Recorded information
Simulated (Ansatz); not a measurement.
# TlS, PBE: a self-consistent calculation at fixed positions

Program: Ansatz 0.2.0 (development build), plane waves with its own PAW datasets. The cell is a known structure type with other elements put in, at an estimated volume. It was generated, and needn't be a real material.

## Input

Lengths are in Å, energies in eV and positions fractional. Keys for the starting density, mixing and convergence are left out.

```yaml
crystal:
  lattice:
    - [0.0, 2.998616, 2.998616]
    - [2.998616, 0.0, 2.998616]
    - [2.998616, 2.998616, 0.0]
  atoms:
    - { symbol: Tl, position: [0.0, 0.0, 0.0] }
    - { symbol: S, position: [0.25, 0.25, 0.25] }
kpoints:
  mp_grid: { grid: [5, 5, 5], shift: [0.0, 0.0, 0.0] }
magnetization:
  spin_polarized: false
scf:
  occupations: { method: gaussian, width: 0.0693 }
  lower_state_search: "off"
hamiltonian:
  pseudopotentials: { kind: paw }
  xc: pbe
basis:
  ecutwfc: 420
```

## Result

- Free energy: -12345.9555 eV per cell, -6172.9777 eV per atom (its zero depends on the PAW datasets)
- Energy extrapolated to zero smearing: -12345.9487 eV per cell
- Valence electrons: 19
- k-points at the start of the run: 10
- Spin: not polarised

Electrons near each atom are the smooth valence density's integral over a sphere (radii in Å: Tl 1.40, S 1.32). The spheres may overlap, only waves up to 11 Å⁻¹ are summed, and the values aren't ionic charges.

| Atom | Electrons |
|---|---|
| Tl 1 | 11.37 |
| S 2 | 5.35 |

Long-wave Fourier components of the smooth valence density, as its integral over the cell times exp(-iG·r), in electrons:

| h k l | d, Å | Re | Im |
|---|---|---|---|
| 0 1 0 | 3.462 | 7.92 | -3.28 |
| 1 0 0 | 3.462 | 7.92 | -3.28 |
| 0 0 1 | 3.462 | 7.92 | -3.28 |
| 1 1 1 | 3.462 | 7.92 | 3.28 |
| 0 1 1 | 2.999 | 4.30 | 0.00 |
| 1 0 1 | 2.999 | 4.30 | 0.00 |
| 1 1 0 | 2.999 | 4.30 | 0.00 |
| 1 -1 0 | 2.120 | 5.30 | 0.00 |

Work request
All that belongs in the answer is an exact copy of the lines from the start of the records above through the line with "- Spin: not polarised".

Answer space
Simulated (Ansatz); not a measurement.
# TlS, PBE: a self-consistent calculation at fixed positions

Program: Ansatz 0.2.0 (development build), plane waves with its own PAW datasets. The cell is a known structure type with other elements put in, at an estimated volume. It was generated, and needn't be a real material.

## Input

Lengths are in Å, energies in eV and positions fractional. Keys for the starting density, mixing and convergence are left out.

```yaml
crystal:
  lattice:
    - [0.0, 2.998616, 2.998616]
    - [2.998616, 0.0, 2.998616]
    - [2.998616, 2.998616, 0.0]
  atoms:
    - { symbol: Tl, position: [0.0, 0.0, 0.0] }
    - { symbol: S, position: [0.25, 0.25, 0.25] }
kpoints:
  mp_grid: { grid: [5, 5, 5], shift: [0.0, 0.0, 0.0] }
magnetization:
  spin_polarized: false
scf:
  occupations: { method: gaussian, width: 0.0693 }
  lower_state_search: "off"
hamiltonian:
  pseudopotentials: { kind: paw }
  xc: pbe
basis:
  ecutwfc: 420
```

## Result

- Free energy: -12345.9555 eV per cell, -6172.9777 eV per atom (its zero depends on the PAW datasets)
- Energy extrapolated to zero smearing: -12345.9487 eV per cell
- Valence electrons: 19
- k-points at the start of the run: 10
- Spin: not polarised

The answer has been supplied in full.